## Work request
Repeat each line of the material word for word.

------------------------------

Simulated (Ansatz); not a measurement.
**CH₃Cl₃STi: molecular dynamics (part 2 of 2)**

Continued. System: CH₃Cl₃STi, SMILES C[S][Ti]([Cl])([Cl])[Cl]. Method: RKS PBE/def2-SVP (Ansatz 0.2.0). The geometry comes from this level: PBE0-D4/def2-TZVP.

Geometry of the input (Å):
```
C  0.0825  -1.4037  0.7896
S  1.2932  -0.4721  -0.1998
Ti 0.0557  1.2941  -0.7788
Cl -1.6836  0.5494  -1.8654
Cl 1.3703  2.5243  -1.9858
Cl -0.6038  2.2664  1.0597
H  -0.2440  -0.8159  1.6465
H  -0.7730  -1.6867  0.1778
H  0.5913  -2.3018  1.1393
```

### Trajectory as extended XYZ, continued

------------------------------

## Answer section
Simulated (Ansatz); not a measurement.
**CH₃Cl₃STi: molecular dynamics (part 2 of 2)**

Continued. System: CH₃Cl₃STi, SMILES C[S][Ti]([Cl])([Cl])[Cl]. Method: RKS PBE/def2-SVP (Ansatz 0.2.0). The geometry comes from this level: PBE0-D4/def2-TZVP.

Geometry of the input (Å):
```
C  0.0825  -1.4037  0.7896
S  1.2932  -0.4721  -0.1998
Ti 0.0557  1.2941  -0.7788
Cl -1.6836  0.5494  -1.8654
Cl 1.3703  2.5243  -1.9858
Cl -0.6038  2.2664  1.0597
H  -0.2440  -0.8159  1.6465
H  -0.7730  -1.6867  0.1778
H  0.5913  -2.3018  1.1393
```

### Trajectory as extended XYZ, continued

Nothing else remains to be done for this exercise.